## Task item
Starting at the line that has "### linear Na" and stopping after the line that has "No moment survives", reproduce the listing below exactly; omit everything else.

## Extracted material
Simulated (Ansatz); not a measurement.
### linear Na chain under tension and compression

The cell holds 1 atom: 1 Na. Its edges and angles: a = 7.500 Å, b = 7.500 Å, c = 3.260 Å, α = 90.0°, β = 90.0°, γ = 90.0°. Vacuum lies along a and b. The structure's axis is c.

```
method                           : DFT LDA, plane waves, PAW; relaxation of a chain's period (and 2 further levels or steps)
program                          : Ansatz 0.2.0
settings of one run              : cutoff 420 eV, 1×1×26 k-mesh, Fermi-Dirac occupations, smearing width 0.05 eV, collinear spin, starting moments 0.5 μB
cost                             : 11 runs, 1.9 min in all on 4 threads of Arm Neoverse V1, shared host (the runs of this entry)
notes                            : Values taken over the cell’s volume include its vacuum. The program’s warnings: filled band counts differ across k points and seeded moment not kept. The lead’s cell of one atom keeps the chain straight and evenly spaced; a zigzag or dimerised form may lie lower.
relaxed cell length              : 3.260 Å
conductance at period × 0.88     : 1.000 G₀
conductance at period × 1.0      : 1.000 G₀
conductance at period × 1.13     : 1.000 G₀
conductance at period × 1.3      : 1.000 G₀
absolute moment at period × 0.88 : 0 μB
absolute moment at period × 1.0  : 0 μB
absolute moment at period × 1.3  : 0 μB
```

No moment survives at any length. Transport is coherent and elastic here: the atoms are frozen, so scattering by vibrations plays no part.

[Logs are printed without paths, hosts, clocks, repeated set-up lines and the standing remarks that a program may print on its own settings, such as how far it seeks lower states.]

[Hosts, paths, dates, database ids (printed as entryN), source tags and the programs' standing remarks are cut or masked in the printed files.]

## Expected answer
### linear Na chain under tension and compression

The cell holds 1 atom: 1 Na. Its edges and angles: a = 7.500 Å, b = 7.500 Å, c = 3.260 Å, α = 90.0°, β = 90.0°, γ = 90.0°. Vacuum lies along a and b. The structure's axis is c.

```
method                           : DFT LDA, plane waves, PAW; relaxation of a chain's period (and 2 further levels or steps)
program                          : Ansatz 0.2.0
settings of one run              : cutoff 420 eV, 1×1×26 k-mesh, Fermi-Dirac occupations, smearing width 0.05 eV, collinear spin, starting moments 0.5 μB
cost                             : 11 runs, 1.9 min in all on 4 threads of Arm Neoverse V1, shared host (the runs of this entry)
notes                            : Values taken over the cell’s volume include its vacuum. The program’s warnings: filled band counts differ across k points and seeded moment not kept. The lead’s cell of one atom keeps the chain straight and evenly spaced; a zigzag or dimerised form may lie lower.
relaxed cell length              : 3.260 Å
conductance at period × 0.88     : 1.000 G₀
conductance at period × 1.0      : 1.000 G₀
conductance at period × 1.13     : 1.000 G₀
conductance at period × 1.3      : 1.000 G₀
absolute moment at period × 0.88 : 0 μB
absolute moment at period × 1.0  : 0 μB
absolute moment at period × 1.3  : 0 μB
```

No moment survives at any length. Transport is coherent and elastic here: the atoms are frozen, so scattering by vibrations plays no part.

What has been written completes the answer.